<<<<

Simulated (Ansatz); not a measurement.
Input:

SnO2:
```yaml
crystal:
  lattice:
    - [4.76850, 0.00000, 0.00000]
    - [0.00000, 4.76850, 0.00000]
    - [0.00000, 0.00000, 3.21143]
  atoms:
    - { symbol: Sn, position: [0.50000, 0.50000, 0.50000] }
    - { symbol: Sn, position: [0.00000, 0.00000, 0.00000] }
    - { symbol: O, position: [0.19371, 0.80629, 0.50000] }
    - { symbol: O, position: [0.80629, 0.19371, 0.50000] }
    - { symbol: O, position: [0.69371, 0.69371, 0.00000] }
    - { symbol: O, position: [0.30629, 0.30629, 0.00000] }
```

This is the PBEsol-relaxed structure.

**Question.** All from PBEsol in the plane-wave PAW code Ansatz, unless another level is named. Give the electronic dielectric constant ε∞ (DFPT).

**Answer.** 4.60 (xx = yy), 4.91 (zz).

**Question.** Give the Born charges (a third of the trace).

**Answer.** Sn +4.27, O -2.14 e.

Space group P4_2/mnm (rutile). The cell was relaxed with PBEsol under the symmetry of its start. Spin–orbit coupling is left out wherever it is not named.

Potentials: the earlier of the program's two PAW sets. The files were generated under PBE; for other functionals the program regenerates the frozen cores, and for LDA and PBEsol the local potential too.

>>>>

• _ASSIGNED TASK_
The required output is the entries from their opening line through the line holding "Space group P4_2/mnm", repeated exactly, with both end lines kept.

• _RESPONSE_
Simulated (Ansatz); not a measurement.
Input:

SnO2:
```yaml
crystal:
  lattice:
    - [4.76850, 0.00000, 0.00000]
    - [0.00000, 4.76850, 0.00000]
    - [0.00000, 0.00000, 3.21143]
  atoms:
    - { symbol: Sn, position: [0.50000, 0.50000, 0.50000] }
    - { symbol: Sn, position: [0.00000, 0.00000, 0.00000] }
    - { symbol: O, position: [0.19371, 0.80629, 0.50000] }
    - { symbol: O, position: [0.80629, 0.19371, 0.50000] }
    - { symbol: O, position: [0.69371, 0.69371, 0.00000] }
    - { symbol: O, position: [0.30629, 0.30629, 0.00000] }
```

This is the PBEsol-relaxed structure.

**Question.** All from PBEsol in the plane-wave PAW code Ansatz, unless another level is named. Give the electronic dielectric constant ε∞ (DFPT).

**Answer.** 4.60 (xx = yy), 4.91 (zz).

**Question.** Give the Born charges (a third of the trace).

**Answer.** Sn +4.27, O -2.14 e.

Space group P4_2/mnm (rutile). The cell was relaxed with PBEsol under the symmetry of its start. Spin–orbit coupling is left out wherever it is not named.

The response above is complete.